● Dataset extract
>>>

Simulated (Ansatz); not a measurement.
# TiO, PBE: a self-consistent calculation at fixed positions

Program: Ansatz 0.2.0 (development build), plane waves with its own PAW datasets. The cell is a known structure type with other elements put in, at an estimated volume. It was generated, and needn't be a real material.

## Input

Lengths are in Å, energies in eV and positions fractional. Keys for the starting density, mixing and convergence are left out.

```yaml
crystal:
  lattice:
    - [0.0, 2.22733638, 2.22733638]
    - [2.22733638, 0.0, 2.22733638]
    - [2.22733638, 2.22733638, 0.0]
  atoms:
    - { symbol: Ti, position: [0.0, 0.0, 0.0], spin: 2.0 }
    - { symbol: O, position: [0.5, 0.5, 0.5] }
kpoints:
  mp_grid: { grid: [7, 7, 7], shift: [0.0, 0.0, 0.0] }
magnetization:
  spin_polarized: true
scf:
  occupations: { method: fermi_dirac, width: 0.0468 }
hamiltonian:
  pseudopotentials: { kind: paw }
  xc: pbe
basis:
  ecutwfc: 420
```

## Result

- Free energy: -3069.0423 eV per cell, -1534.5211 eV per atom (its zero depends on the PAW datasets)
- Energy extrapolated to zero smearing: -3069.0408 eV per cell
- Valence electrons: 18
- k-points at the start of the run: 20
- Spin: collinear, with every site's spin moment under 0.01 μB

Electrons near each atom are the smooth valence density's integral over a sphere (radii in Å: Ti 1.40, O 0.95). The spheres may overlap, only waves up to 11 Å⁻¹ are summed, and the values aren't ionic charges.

<<<

● Assigned task
Extract the listing in its entirety and repeat it exactly.

● Task solution
Simulated (Ansatz); not a measurement.
# TiO, PBE: a self-consistent calculation at fixed positions

Program: Ansatz 0.2.0 (development build), plane waves with its own PAW datasets. The cell is a known structure type with other elements put in, at an estimated volume. It was generated, and needn't be a real material.

## Input

Lengths are in Å, energies in eV and positions fractional. Keys for the starting density, mixing and convergence are left out.

```yaml
crystal:
  lattice:
    - [0.0, 2.22733638, 2.22733638]
    - [2.22733638, 0.0, 2.22733638]
    - [2.22733638, 2.22733638, 0.0]
  atoms:
    - { symbol: Ti, position: [0.0, 0.0, 0.0], spin: 2.0 }
    - { symbol: O, position: [0.5, 0.5, 0.5] }
kpoints:
  mp_grid: { grid: [7, 7, 7], shift: [0.0, 0.0, 0.0] }
magnetization:
  spin_polarized: true
scf:
  occupations: { method: fermi_dirac, width: 0.0468 }
hamiltonian:
  pseudopotentials: { kind: paw }
  xc: pbe
basis:
  ecutwfc: 420
```

## Result

- Free energy: -3069.0423 eV per cell, -1534.5211 eV per atom (its zero depends on the PAW datasets)
- Energy extrapolated to zero smearing: -3069.0408 eV per cell
- Valence electrons: 18
- k-points at the start of the run: 20
- Spin: collinear, with every site's spin moment under 0.01 μB

Electrons near each atom are the smooth valence density's integral over a sphere (radii in Å: Ti 1.40, O 0.95). The spheres may overlap, only waves up to 11 Å⁻¹ are summed, and the values aren't ionic charges.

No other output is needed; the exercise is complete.